:: Data records

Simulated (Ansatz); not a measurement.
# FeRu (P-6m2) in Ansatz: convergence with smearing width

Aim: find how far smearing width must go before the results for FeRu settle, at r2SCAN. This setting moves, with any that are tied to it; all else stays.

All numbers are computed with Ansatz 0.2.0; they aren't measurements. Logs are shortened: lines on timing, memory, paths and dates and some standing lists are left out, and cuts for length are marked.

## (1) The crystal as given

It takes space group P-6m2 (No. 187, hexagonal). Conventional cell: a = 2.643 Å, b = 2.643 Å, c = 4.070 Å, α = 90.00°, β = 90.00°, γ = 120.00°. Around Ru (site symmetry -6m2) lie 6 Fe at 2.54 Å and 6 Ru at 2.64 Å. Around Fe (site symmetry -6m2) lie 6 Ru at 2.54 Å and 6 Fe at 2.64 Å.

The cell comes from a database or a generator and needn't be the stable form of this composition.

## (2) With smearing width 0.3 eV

::::

Brief => Copy every line of the data above exactly.

Task result =>
Simulated (Ansatz); not a measurement.
# FeRu (P-6m2) in Ansatz: convergence with smearing width

Aim: find how far smearing width must go before the results for FeRu settle, at r2SCAN. This setting moves, with any that are tied to it; all else stays.

All numbers are computed with Ansatz 0.2.0; they aren't measurements. Logs are shortened: lines on timing, memory, paths and dates and some standing lists are left out, and cuts for length are marked.

## (1) The crystal as given

It takes space group P-6m2 (No. 187, hexagonal). Conventional cell: a = 2.643 Å, b = 2.643 Å, c = 4.070 Å, α = 90.00°, β = 90.00°, γ = 120.00°. Around Ru (site symmetry -6m2) lie 6 Fe at 2.54 Å and 6 Ru at 2.64 Å. Around Fe (site symmetry -6m2) lie 6 Ru at 2.54 Å and 6 Fe at 2.64 Å.

The cell comes from a database or a generator and needn't be the stable form of this composition.

## (2) With smearing width 0.3 eV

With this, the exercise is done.